━━━ Entries supplied ━━━

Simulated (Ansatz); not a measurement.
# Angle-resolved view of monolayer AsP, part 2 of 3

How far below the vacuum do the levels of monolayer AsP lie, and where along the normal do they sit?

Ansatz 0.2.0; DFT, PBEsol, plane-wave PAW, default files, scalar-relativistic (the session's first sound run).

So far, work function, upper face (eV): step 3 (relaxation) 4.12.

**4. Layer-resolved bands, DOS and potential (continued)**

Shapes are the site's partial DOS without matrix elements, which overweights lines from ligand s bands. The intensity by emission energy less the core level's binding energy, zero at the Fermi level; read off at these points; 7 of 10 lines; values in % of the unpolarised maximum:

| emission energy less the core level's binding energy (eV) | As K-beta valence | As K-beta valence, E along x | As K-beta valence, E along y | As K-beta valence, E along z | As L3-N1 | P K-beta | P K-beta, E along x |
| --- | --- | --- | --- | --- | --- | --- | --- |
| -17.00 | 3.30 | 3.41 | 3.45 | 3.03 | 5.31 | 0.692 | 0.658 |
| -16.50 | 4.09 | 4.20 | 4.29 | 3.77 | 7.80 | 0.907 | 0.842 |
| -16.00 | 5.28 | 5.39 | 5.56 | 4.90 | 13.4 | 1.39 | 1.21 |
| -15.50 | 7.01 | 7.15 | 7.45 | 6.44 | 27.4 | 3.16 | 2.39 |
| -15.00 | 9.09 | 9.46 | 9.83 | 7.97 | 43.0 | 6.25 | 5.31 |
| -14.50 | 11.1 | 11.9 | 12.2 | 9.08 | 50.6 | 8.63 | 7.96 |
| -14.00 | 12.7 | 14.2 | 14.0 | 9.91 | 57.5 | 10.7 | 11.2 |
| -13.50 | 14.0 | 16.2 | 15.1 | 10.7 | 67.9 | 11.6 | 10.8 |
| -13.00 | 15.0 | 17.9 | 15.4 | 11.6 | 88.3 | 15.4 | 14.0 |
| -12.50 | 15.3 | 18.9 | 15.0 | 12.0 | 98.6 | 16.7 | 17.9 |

━━━

Restate word for word the lines above, beginning at the first one and ending at the line that carries "How far below".

Simulated (Ansatz); not a measurement.
# Angle-resolved view of monolayer AsP, part 2 of 3

How far below the vacuum do the levels of monolayer AsP lie, and where along the normal do they sit?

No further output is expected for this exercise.